....................

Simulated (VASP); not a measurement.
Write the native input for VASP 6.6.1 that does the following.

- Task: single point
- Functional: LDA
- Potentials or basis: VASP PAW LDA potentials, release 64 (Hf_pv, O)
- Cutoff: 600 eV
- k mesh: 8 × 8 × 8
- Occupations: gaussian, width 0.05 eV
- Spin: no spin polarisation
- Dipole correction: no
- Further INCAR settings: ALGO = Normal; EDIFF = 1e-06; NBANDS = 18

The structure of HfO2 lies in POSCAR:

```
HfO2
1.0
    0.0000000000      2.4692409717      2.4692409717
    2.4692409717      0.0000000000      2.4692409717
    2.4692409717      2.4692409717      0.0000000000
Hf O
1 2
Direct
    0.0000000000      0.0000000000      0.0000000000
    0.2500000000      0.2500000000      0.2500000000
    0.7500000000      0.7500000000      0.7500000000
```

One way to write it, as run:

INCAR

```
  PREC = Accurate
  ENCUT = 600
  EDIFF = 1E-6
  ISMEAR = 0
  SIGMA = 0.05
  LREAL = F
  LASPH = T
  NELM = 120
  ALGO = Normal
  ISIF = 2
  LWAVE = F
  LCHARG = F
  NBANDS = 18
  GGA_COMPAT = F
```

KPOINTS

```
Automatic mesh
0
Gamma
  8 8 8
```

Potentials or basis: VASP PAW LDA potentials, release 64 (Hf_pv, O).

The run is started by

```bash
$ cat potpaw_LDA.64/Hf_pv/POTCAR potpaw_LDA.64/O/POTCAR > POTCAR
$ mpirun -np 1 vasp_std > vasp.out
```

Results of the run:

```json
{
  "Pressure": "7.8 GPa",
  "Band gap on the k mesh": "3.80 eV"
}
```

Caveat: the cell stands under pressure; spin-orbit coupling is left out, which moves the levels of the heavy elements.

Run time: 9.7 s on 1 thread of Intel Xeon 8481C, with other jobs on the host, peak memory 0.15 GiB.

....................

**WORK ORDER**
Exact lines only, please: output the listing from the first line to the line with "- k mesh: 8 × 8 × 8", both included.

**SOLUTION**
Simulated (VASP); not a measurement.
Write the native input for VASP 6.6.1 that does the following.

- Task: single point
- Functional: LDA
- Potentials or basis: VASP PAW LDA potentials, release 64 (Hf_pv, O)
- Cutoff: 600 eV
- k mesh: 8 × 8 × 8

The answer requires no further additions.